————

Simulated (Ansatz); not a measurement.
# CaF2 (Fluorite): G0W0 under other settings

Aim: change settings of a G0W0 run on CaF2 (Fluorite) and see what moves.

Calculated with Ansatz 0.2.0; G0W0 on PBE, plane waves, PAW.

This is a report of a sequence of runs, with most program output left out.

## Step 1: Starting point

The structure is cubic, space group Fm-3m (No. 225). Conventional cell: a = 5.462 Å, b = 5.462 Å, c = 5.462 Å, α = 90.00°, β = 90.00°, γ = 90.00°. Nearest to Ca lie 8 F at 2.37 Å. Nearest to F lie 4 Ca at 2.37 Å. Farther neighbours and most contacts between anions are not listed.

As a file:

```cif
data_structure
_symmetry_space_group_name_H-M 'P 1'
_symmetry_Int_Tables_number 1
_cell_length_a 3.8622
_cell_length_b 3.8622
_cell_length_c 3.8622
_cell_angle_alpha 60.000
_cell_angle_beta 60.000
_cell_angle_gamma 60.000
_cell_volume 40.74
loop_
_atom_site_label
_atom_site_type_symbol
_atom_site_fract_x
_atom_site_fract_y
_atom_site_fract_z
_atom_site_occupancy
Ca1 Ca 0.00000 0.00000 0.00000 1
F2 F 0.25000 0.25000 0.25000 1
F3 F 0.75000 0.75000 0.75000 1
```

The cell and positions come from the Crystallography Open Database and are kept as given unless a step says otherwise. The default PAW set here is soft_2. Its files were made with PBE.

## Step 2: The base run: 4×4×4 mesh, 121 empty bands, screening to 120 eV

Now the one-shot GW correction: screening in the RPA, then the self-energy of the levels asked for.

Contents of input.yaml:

————

ASSIGNED TASK: Looking at the entries above, can you reproduce exactly the lines from the one that holds "Aim: change settings" through the one that holds "## Step 1: Starting point", and only those?

WRITTEN RESPONSE:
Aim: change settings of a G0W0 run on CaF2 (Fluorite) and see what moves.

Calculated with Ansatz 0.2.0; G0W0 on PBE, plane waves, PAW.

This is a report of a sequence of runs, with most program output left out.

## Step 1: Starting point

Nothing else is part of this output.